▶ [TASK ITEM]
Retype word for word the lines of the data below, from the first to the one bearing "## Vibrations at P_Br in KBr (Fm-3m)", with that one included.

▶ [ENTRIES SHOWN]
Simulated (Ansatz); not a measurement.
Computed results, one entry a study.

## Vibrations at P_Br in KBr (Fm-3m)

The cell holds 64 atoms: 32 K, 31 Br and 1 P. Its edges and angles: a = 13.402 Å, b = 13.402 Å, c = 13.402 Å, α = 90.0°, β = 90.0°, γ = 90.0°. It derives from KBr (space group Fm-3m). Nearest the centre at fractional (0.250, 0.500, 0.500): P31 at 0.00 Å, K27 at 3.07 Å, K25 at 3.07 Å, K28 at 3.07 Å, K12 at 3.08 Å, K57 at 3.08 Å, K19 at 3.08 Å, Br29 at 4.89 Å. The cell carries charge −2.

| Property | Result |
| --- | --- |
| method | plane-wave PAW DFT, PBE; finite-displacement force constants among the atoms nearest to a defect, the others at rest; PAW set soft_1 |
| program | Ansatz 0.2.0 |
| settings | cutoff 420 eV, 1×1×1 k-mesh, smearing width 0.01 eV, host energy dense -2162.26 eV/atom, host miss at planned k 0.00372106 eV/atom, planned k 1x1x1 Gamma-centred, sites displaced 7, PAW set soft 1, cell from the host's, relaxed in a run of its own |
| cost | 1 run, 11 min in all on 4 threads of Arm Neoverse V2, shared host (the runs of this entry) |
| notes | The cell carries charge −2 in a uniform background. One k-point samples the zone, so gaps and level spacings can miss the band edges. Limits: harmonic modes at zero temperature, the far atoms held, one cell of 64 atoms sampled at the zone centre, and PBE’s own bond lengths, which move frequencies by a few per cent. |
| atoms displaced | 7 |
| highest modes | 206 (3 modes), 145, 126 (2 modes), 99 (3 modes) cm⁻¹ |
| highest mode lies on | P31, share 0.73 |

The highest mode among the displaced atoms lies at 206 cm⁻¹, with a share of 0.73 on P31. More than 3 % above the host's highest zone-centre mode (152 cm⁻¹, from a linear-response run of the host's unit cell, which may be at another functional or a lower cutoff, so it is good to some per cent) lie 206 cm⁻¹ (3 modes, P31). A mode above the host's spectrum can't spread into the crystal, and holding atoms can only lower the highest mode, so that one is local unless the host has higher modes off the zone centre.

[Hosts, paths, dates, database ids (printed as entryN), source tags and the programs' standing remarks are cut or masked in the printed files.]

▶ [ANSWER AREA]
Simulated (Ansatz); not a measurement.
Computed results, one entry a study.

## Vibrations at P_Br in KBr (Fm-3m)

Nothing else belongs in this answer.